WORK INSTRUCTION: Below are the entries. Transcribe exactly the lines from the one with "Functional | PBE |" through the one with "Li_sv, Cl) |", ends included, and leave out all others.

**** LISTED RECORDS

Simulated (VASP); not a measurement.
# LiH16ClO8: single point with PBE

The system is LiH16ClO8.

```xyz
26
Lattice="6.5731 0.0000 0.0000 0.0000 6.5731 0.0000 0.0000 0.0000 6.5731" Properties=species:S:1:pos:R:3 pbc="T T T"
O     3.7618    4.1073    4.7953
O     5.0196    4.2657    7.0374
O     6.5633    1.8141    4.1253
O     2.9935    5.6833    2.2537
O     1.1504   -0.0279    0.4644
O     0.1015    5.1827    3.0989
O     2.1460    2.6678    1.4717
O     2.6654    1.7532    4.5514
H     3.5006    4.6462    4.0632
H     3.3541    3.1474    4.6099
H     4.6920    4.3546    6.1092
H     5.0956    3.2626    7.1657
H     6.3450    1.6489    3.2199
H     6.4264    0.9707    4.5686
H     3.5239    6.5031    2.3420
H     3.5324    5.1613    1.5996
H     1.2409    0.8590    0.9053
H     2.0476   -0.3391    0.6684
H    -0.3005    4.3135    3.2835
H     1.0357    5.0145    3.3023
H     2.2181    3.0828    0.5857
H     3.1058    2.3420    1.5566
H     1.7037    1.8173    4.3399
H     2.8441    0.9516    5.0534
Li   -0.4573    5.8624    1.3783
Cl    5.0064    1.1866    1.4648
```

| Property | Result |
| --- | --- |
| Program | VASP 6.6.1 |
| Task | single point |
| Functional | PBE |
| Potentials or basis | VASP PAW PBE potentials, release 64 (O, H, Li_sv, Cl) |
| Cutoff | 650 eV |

********

TASK SOLUTION:
| Functional | PBE |
| Potentials or basis | VASP PAW PBE potentials, release 64 (O, H, Li_sv, Cl) |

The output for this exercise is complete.